Provided material Block Start

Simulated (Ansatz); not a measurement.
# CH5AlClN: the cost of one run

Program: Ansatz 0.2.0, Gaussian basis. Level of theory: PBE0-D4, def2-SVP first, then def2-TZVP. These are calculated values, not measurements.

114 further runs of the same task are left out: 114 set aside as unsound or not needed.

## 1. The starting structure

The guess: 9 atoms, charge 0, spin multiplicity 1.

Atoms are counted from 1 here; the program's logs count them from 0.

Provided material Block End

**Assignment**
Please retype the data above exactly, including every line.

**Exercise output**
Simulated (Ansatz); not a measurement.
# CH5AlClN: the cost of one run

Program: Ansatz 0.2.0, Gaussian basis. Level of theory: PBE0-D4, def2-SVP first, then def2-TZVP. These are calculated values, not measurements.

114 further runs of the same task are left out: 114 set aside as unsound or not needed.

## 1. The starting structure

The guess: 9 atoms, charge 0, spin multiplicity 1.

Atoms are counted from 1 here; the program's logs count them from 0.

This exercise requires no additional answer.